### The data
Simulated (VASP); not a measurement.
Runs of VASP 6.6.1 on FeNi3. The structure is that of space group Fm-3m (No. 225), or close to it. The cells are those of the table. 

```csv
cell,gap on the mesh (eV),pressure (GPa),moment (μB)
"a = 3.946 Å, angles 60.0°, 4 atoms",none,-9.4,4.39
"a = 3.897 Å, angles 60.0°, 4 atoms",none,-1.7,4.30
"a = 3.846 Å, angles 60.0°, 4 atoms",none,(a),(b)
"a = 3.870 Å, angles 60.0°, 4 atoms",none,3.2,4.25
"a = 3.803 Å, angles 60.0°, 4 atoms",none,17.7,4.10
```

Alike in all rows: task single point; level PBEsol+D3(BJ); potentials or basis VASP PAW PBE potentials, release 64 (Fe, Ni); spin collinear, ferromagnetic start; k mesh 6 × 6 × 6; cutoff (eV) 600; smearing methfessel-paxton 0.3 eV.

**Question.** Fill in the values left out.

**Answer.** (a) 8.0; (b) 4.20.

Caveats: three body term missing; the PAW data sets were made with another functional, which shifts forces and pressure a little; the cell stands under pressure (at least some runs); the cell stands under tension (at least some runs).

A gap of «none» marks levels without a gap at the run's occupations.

### Assigned task
Up to and including the line with "Caveats: three body", reproduce the material above exactly as it appears, starting from its first line.

### Response area
Simulated (VASP); not a measurement.
Runs of VASP 6.6.1 on FeNi3. The structure is that of space group Fm-3m (No. 225), or close to it. The cells are those of the table. 

```csv
cell,gap on the mesh (eV),pressure (GPa),moment (μB)
"a = 3.946 Å, angles 60.0°, 4 atoms",none,-9.4,4.39
"a = 3.897 Å, angles 60.0°, 4 atoms",none,-1.7,4.30
"a = 3.846 Å, angles 60.0°, 4 atoms",none,(a),(b)
"a = 3.870 Å, angles 60.0°, 4 atoms",none,3.2,4.25
"a = 3.803 Å, angles 60.0°, 4 atoms",none,17.7,4.10
```

Alike in all rows: task single point; level PBEsol+D3(BJ); potentials or basis VASP PAW PBE potentials, release 64 (Fe, Ni); spin collinear, ferromagnetic start; k mesh 6 × 6 × 6; cutoff (eV) 600; smearing methfessel-paxton 0.3 eV.

**Question.** Fill in the values left out.

**Answer.** (a) 8.0; (b) 4.20.

Caveats: three body term missing; the PAW data sets were made with another functional, which shifts forces and pressure a little; the cell stands under pressure (at least some runs); the cell stands under tension (at least some runs).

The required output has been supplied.